================================

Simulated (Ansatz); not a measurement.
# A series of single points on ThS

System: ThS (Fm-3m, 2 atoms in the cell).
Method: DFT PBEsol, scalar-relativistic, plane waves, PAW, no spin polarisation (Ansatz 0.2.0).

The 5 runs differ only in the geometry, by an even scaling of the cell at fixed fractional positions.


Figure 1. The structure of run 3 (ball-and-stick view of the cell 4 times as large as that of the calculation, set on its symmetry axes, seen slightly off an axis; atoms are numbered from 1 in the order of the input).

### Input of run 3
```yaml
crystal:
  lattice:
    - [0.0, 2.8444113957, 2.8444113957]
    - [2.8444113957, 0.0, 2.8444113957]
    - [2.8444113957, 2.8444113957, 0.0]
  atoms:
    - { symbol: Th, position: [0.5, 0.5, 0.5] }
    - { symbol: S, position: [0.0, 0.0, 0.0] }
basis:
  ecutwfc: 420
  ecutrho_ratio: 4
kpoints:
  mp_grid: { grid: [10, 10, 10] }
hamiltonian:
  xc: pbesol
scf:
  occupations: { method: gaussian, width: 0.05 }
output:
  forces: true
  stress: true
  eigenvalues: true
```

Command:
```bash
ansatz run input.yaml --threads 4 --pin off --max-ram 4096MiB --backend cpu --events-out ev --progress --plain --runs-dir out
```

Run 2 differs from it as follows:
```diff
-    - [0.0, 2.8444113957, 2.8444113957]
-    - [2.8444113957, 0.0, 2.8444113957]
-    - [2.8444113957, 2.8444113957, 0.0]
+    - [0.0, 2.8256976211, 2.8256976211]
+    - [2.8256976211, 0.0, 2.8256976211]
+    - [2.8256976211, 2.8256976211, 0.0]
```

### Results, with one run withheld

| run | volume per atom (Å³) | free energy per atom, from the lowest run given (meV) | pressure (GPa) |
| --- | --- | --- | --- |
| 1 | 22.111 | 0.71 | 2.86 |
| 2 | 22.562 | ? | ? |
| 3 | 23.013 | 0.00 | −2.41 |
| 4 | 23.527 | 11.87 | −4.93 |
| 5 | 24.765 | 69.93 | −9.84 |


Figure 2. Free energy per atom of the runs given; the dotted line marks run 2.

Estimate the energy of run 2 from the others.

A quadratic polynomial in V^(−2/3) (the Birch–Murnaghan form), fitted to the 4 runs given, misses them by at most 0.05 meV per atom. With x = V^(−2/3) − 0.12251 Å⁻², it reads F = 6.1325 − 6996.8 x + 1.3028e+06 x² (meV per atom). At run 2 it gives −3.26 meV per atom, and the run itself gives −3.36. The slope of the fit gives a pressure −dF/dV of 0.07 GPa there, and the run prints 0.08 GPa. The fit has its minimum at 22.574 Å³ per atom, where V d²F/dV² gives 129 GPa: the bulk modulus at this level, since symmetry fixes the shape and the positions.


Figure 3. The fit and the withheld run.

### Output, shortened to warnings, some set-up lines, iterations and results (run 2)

================================

Brief:
In the listing above, transcribe exactly everything from the line containing "pressure (GPa) |" down to the line containing "Figure 3. The fit and the withheld run.", including both and nothing more.

Task solution:
| run | volume per atom (Å³) | free energy per atom, from the lowest run given (meV) | pressure (GPa) |
| --- | --- | --- | --- |
| 1 | 22.111 | 0.71 | 2.86 |
| 2 | 22.562 | ? | ? |
| 3 | 23.013 | 0.00 | −2.41 |
| 4 | 23.527 | 11.87 | −4.93 |
| 5 | 24.765 | 69.93 | −9.84 |


Figure 2. Free energy per atom of the runs given; the dotted line marks run 2.

Estimate the energy of run 2 from the others.

A quadratic polynomial in V^(−2/3) (the Birch–Murnaghan form), fitted to the 4 runs given, misses them by at most 0.05 meV per atom. With x = V^(−2/3) − 0.12251 Å⁻², it reads F = 6.1325 − 6996.8 x + 1.3028e+06 x² (meV per atom). At run 2 it gives −3.26 meV per atom, and the run itself gives −3.36. The slope of the fit gives a pressure −dF/dV of 0.07 GPa there, and the run prints 0.08 GPa. The fit has its minimum at 22.574 Å³ per atom, where V d²F/dV² gives 129 GPa: the bulk modulus at this level, since symmetry fixes the shape and the positions.


Figure 3. The fit and the withheld run.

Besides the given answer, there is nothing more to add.